Requirement: Given the records below, would you repeat exactly the lines that begin at the one containing "# Ag3BO3, a" and end at the one containing "Lengths are in", inclusive?

——————————

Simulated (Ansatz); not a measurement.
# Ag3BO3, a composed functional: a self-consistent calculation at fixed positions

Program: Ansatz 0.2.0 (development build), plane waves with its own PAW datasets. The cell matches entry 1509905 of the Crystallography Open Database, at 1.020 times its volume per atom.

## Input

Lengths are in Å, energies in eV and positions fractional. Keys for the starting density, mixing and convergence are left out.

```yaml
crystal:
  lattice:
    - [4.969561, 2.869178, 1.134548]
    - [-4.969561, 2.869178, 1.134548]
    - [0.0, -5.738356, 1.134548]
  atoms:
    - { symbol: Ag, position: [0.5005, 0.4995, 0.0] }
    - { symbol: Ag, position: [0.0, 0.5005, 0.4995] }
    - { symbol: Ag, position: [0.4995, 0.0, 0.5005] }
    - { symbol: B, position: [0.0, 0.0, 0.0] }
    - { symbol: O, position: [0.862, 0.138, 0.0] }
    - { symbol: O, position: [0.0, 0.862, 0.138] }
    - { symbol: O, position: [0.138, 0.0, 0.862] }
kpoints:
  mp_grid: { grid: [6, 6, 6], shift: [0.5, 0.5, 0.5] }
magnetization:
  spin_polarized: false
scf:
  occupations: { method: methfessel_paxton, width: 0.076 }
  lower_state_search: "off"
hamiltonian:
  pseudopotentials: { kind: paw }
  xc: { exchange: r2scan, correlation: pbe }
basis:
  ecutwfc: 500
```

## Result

——————————

Exercise output:
# Ag3BO3, a composed functional: a self-consistent calculation at fixed positions

Program: Ansatz 0.2.0 (development build), plane waves with its own PAW datasets. The cell matches entry 1509905 of the Crystallography Open Database, at 1.020 times its volume per atom.

## Input

Lengths are in Å, energies in eV and positions fractional. Keys for the starting density, mixing and convergence are left out.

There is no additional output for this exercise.